### Action item
The answer must be an exact reproduction of the lines from the start of the records below through the line containing "First the ground", and nothing more.

___ Listed records ___

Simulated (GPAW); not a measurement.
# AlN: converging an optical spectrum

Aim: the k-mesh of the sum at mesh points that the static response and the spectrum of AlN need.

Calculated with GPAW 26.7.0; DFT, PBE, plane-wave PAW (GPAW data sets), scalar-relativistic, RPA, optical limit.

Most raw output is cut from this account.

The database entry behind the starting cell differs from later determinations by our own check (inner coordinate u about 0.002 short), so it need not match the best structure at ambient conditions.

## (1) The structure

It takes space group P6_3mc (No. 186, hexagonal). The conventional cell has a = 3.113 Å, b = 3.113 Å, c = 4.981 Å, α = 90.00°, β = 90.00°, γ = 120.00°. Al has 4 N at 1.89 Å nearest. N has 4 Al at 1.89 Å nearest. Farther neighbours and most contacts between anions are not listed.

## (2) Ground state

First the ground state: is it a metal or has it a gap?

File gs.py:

___

### Problem solution
Simulated (GPAW); not a measurement.
# AlN: converging an optical spectrum

Aim: the k-mesh of the sum at mesh points that the static response and the spectrum of AlN need.

Calculated with GPAW 26.7.0; DFT, PBE, plane-wave PAW (GPAW data sets), scalar-relativistic, RPA, optical limit.

Most raw output is cut from this account.

The database entry behind the starting cell differs from later determinations by our own check (inner coordinate u about 0.002 short), so it need not match the best structure at ambient conditions.

## (1) The structure

It takes space group P6_3mc (No. 186, hexagonal). The conventional cell has a = 3.113 Å, b = 3.113 Å, c = 4.981 Å, α = 90.00°, β = 90.00°, γ = 120.00°. Al has 4 N at 1.89 Å nearest. N has 4 Al at 1.89 Å nearest. Farther neighbours and most contacts between anions are not listed.

## (2) Ground state

First the ground state: is it a metal or has it a gap?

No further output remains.